• **Given data**:
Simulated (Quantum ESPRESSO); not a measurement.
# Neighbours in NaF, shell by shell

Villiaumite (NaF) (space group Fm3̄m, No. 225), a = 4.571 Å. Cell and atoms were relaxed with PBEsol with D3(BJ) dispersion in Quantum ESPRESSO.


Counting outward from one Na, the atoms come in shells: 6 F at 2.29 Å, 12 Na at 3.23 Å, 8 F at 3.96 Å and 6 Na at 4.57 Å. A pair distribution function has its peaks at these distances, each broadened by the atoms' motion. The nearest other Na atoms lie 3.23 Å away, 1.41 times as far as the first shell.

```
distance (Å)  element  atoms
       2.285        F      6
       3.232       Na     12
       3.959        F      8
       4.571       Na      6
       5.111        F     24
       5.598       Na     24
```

• **Requirement**:
Retype, in the same exact form, the lines of the material above from the line holding "# Neighbours in NaF, shell by shell" through the line holding "Villiaumite (NaF) (space".

• **Reply**:
# Neighbours in NaF, shell by shell

Villiaumite (NaF) (space group Fm3̄m, No. 225), a = 4.571 Å. Cell and atoms were relaxed with PBEsol with D3(BJ) dispersion in Quantum ESPRESSO.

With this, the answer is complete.